→ **Work order**
The entries below contain a line with "- Free energy: -58979.1070" and a line with "- k-points at the start of the run: 18". Retype exactly everything from the first down to the second, both included, and nothing else.

---------- Data provided
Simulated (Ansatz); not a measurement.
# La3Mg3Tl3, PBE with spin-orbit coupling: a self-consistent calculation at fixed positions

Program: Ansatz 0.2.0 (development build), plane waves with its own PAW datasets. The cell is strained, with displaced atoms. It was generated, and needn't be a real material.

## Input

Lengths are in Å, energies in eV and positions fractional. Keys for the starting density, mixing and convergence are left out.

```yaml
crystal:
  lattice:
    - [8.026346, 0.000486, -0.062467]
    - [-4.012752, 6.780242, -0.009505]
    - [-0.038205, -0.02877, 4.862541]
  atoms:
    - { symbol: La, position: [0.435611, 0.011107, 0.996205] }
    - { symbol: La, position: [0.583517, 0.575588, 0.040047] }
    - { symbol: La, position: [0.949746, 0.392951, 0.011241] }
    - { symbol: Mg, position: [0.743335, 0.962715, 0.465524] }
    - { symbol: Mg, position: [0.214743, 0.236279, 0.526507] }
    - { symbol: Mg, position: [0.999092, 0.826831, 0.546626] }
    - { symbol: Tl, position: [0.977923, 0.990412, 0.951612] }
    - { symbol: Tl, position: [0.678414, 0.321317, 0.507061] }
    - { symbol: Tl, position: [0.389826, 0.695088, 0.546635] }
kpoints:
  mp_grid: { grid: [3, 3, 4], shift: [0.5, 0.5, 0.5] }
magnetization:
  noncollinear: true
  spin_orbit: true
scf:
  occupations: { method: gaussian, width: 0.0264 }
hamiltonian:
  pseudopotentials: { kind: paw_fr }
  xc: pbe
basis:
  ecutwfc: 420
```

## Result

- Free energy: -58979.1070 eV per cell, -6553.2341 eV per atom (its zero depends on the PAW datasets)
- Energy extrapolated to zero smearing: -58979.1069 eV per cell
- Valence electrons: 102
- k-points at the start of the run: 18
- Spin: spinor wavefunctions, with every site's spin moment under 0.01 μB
--------------------

→ **Task answer**
- Free energy: -58979.1070 eV per cell, -6553.2341 eV per atom (its zero depends on the PAW datasets)
- Energy extrapolated to zero smearing: -58979.1069 eV per cell
- Valence electrons: 102
- k-points at the start of the run: 18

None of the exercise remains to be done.